▼▼▼

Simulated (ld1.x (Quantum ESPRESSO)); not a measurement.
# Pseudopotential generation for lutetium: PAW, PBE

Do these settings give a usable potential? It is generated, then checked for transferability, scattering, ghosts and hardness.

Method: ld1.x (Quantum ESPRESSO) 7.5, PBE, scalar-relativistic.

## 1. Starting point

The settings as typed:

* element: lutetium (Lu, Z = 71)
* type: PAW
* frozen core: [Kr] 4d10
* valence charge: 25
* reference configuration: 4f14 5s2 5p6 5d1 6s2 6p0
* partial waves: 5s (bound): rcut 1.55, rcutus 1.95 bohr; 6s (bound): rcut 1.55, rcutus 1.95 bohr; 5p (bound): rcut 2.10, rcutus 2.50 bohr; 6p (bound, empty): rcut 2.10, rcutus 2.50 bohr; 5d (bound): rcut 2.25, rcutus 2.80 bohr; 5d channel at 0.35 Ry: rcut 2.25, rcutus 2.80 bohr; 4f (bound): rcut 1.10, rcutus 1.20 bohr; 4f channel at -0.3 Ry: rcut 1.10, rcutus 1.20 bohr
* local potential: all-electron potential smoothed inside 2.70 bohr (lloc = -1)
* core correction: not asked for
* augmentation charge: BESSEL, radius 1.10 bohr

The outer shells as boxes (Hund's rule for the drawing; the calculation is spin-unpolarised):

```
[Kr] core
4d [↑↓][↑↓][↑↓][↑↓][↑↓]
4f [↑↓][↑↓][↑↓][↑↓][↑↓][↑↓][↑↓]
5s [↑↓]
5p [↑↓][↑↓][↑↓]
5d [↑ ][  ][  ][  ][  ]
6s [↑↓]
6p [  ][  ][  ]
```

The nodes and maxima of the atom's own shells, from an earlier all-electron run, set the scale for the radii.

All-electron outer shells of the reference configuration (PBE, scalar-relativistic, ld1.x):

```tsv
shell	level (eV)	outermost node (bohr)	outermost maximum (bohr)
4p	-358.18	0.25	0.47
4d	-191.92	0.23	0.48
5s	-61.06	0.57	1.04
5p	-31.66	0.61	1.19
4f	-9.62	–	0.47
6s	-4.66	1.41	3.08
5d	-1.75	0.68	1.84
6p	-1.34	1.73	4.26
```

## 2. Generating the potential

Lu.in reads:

▲▲▲

Task item: Your answer must be the lines above from the one containing "(Lu, Z = 71)" to the one containing "The nodes and", both included, restated word for word.

Task solution:
* element: lutetium (Lu, Z = 71)
* type: PAW
* frozen core: [Kr] 4d10
* valence charge: 25
* reference configuration: 4f14 5s2 5p6 5d1 6s2 6p0
* partial waves: 5s (bound): rcut 1.55, rcutus 1.95 bohr; 6s (bound): rcut 1.55, rcutus 1.95 bohr; 5p (bound): rcut 2.10, rcutus 2.50 bohr; 6p (bound, empty): rcut 2.10, rcutus 2.50 bohr; 5d (bound): rcut 2.25, rcutus 2.80 bohr; 5d channel at 0.35 Ry: rcut 2.25, rcutus 2.80 bohr; 4f (bound): rcut 1.10, rcutus 1.20 bohr; 4f channel at -0.3 Ry: rcut 1.10, rcutus 1.20 bohr
* local potential: all-electron potential smoothed inside 2.70 bohr (lloc = -1)
* core correction: not asked for
* augmentation charge: BESSEL, radius 1.10 bohr

The outer shells as boxes (Hund's rule for the drawing; the calculation is spin-unpolarised):

```
[Kr] core
4d [↑↓][↑↓][↑↓][↑↓][↑↓]
4f [↑↓][↑↓][↑↓][↑↓][↑↓][↑↓][↑↓]
5s [↑↓]
5p [↑↓][↑↓][↑↓]
5d [↑ ][  ][  ][  ][  ]
6s [↑↓]
6p [  ][  ][  ]
```

The nodes and maxima of the atom's own shells, from an earlier all-electron run, set the scale for the radii.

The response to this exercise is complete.